*WORK TASK*
Nothing should differ. Repeat every record as written.

*RAW DATA*
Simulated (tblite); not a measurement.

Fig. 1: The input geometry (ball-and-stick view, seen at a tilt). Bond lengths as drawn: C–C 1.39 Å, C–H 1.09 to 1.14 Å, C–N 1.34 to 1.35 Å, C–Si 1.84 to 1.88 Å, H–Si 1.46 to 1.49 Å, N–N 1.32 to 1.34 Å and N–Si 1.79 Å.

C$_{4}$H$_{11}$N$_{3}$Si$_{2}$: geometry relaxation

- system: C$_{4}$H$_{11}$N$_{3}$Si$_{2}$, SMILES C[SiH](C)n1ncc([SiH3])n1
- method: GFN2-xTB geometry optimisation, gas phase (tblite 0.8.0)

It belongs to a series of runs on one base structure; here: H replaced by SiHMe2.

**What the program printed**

*RESPONSE AREA*
Simulated (tblite); not a measurement.

Fig. 1: The input geometry (ball-and-stick view, seen at a tilt). Bond lengths as drawn: C–C 1.39 Å, C–H 1.09 to 1.14 Å, C–N 1.34 to 1.35 Å, C–Si 1.84 to 1.88 Å, H–Si 1.46 to 1.49 Å, N–N 1.32 to 1.34 Å and N–Si 1.79 Å.

C$_{4}$H$_{11}$N$_{3}$Si$_{2}$: geometry relaxation

- system: C$_{4}$H$_{11}$N$_{3}$Si$_{2}$, SMILES C[SiH](C)n1ncc([SiH3])n1
- method: GFN2-xTB geometry optimisation, gas phase (tblite 0.8.0)

It belongs to a series of runs on one base structure; here: H replaced by SiHMe2.

**What the program printed**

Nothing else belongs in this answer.